Work instruction |
Write out again, exactly, the lines below starting at the one with "4 | 18.44 |" and ending at the one with "Long-wave Fourier components".

=== Begin Enclosure ===

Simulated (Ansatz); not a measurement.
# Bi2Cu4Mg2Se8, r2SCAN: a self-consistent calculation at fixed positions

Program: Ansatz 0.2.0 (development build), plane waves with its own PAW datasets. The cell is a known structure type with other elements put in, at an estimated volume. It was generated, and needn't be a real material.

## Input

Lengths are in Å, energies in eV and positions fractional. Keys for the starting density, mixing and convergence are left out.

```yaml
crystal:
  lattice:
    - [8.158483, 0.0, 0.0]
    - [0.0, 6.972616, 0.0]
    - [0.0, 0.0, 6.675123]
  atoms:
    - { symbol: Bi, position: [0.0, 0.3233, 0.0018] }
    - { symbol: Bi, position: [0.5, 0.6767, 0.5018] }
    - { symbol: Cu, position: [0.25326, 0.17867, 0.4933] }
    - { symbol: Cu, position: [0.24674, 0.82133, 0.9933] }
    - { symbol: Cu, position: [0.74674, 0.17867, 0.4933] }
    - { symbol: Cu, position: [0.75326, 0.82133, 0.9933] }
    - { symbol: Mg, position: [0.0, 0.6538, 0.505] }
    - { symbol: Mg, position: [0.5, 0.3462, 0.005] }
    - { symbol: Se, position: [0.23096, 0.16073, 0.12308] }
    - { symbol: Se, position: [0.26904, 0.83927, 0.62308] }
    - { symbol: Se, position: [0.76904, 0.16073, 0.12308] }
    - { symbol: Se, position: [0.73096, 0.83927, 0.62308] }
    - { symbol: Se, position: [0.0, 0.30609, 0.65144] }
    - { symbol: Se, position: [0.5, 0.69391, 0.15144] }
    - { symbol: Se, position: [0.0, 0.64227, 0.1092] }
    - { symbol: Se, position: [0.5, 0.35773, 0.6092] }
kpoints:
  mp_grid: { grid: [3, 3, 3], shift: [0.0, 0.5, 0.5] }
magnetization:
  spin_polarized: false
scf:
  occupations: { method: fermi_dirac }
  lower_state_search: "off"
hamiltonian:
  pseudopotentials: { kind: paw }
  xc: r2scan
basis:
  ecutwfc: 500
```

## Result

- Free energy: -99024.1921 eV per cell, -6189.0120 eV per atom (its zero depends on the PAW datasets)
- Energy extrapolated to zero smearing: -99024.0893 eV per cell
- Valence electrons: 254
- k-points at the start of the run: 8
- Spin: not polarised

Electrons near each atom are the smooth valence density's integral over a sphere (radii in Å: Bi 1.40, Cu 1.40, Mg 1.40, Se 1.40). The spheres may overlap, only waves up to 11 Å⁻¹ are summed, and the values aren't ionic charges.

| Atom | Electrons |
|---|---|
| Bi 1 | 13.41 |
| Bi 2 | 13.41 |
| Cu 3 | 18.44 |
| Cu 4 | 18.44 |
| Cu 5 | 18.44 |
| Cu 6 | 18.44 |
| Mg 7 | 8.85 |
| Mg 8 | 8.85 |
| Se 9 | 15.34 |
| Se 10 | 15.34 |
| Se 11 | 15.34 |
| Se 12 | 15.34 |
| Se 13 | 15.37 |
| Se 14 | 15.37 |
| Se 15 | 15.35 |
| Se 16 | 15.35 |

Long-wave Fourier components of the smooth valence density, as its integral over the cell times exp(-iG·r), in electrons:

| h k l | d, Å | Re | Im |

=== End Enclosure ===

Written response |
| Cu 4 | 18.44 |
| Cu 5 | 18.44 |
| Cu 6 | 18.44 |
| Mg 7 | 8.85 |
| Mg 8 | 8.85 |
| Se 9 | 15.34 |
| Se 10 | 15.34 |
| Se 11 | 15.34 |
| Se 12 | 15.34 |
| Se 13 | 15.37 |
| Se 14 | 15.37 |
| Se 15 | 15.35 |
| Se 16 | 15.35 |

Long-wave Fourier components of the smooth valence density, as its integral over the cell times exp(-iG·r), in electrons:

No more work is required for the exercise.